**Information supplied:**
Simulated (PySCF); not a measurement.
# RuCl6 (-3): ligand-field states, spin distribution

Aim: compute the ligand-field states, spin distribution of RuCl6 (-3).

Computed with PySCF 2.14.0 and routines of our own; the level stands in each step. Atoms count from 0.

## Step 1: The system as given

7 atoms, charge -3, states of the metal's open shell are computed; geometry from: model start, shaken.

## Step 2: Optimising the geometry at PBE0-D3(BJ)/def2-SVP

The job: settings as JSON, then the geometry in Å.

**Work instruction:** Output the full listing above without altering a single word.

**Reply:**
Simulated (PySCF); not a measurement.
# RuCl6 (-3): ligand-field states, spin distribution

Aim: compute the ligand-field states, spin distribution of RuCl6 (-3).

Computed with PySCF 2.14.0 and routines of our own; the level stands in each step. Atoms count from 0.

## Step 1: The system as given

7 atoms, charge -3, states of the metal's open shell are computed; geometry from: model start, shaken.

## Step 2: Optimising the geometry at PBE0-D3(BJ)/def2-SVP

The job: settings as JSON, then the geometry in Å.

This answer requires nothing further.